## REQUIRED ACTION:
Each entry is to be retyped exactly as it stands.

Start of Block

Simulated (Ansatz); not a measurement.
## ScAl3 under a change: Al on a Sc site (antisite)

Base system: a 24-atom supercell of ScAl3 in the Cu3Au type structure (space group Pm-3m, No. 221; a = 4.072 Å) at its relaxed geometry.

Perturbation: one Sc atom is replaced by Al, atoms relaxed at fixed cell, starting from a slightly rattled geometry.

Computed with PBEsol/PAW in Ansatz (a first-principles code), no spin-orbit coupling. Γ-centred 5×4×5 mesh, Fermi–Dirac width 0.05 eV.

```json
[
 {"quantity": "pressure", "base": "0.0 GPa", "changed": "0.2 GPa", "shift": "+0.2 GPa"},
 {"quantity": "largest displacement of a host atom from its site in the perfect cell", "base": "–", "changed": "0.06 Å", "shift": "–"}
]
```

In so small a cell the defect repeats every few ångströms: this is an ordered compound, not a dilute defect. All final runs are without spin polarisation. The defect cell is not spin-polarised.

End of Block

## WRITTEN REPLY:
Simulated (Ansatz); not a measurement.
## ScAl3 under a change: Al on a Sc site (antisite)

Base system: a 24-atom supercell of ScAl3 in the Cu3Au type structure (space group Pm-3m, No. 221; a = 4.072 Å) at its relaxed geometry.

Perturbation: one Sc atom is replaced by Al, atoms relaxed at fixed cell, starting from a slightly rattled geometry.

Computed with PBEsol/PAW in Ansatz (a first-principles code), no spin-orbit coupling. Γ-centred 5×4×5 mesh, Fermi–Dirac width 0.05 eV.

```json
[
 {"quantity": "pressure", "base": "0.0 GPa", "changed": "0.2 GPa", "shift": "+0.2 GPa"},
 {"quantity": "largest displacement of a host atom from its site in the perfect cell", "base": "–", "changed": "0.06 Å", "shift": "–"}
]
```

In so small a cell the defect repeats every few ångströms: this is an ordered compound, not a dilute defect. All final runs are without spin polarisation. The defect cell is not spin-polarised.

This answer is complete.